Work task. When you reach the line containing "Left out are", include it and stop; until then, return each line of the material exactly, starting with the first.

Given information.
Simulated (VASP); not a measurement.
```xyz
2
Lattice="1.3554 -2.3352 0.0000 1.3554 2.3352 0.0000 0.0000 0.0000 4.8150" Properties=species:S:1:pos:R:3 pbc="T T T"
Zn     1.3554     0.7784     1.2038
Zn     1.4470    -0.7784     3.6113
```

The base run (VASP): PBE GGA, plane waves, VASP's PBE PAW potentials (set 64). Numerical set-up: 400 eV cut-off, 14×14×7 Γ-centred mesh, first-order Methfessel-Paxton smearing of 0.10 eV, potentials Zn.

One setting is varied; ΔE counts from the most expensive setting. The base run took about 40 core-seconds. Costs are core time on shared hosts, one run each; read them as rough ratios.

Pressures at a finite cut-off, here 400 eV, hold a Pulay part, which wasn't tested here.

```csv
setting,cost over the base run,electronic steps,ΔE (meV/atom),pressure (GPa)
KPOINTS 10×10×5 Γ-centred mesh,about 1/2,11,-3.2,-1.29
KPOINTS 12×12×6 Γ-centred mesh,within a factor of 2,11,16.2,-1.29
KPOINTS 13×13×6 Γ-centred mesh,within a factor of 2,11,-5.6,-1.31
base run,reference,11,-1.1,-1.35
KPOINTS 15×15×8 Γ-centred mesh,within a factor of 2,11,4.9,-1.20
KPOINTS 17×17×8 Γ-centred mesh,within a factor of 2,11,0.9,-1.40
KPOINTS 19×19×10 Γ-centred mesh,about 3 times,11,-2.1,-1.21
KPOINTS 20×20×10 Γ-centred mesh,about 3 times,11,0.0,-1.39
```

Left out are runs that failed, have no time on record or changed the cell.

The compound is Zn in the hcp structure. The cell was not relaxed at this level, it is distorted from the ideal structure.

Answer box.
Simulated (VASP); not a measurement.
```xyz
2
Lattice="1.3554 -2.3352 0.0000 1.3554 2.3352 0.0000 0.0000 0.0000 4.8150" Properties=species:S:1:pos:R:3 pbc="T T T"
Zn     1.3554     0.7784     1.2038
Zn     1.4470    -0.7784     3.6113
```

The base run (VASP): PBE GGA, plane waves, VASP's PBE PAW potentials (set 64). Numerical set-up: 400 eV cut-off, 14×14×7 Γ-centred mesh, first-order Methfessel-Paxton smearing of 0.10 eV, potentials Zn.

One setting is varied; ΔE counts from the most expensive setting. The base run took about 40 core-seconds. Costs are core time on shared hosts, one run each; read them as rough ratios.

Pressures at a finite cut-off, here 400 eV, hold a Pulay part, which wasn't tested here.

```csv
setting,cost over the base run,electronic steps,ΔE (meV/atom),pressure (GPa)
KPOINTS 10×10×5 Γ-centred mesh,about 1/2,11,-3.2,-1.29
KPOINTS 12×12×6 Γ-centred mesh,within a factor of 2,11,16.2,-1.29
KPOINTS 13×13×6 Γ-centred mesh,within a factor of 2,11,-5.6,-1.31
base run,reference,11,-1.1,-1.35
KPOINTS 15×15×8 Γ-centred mesh,within a factor of 2,11,4.9,-1.20
KPOINTS 17×17×8 Γ-centred mesh,within a factor of 2,11,0.9,-1.40
KPOINTS 19×19×10 Γ-centred mesh,about 3 times,11,-2.1,-1.21
KPOINTS 20×20×10 Γ-centred mesh,about 3 times,11,0.0,-1.39
```

Left out are runs that failed, have no time on record or changed the cell.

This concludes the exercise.